Every entry below needs to be repeated exactly as written.

SOURCE DATA:
Segment Open

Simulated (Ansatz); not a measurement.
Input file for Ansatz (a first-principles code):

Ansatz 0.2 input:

Segment Closed

SOLUTION:
Simulated (Ansatz); not a measurement.
Input file for Ansatz (a first-principles code):

Ansatz 0.2 input:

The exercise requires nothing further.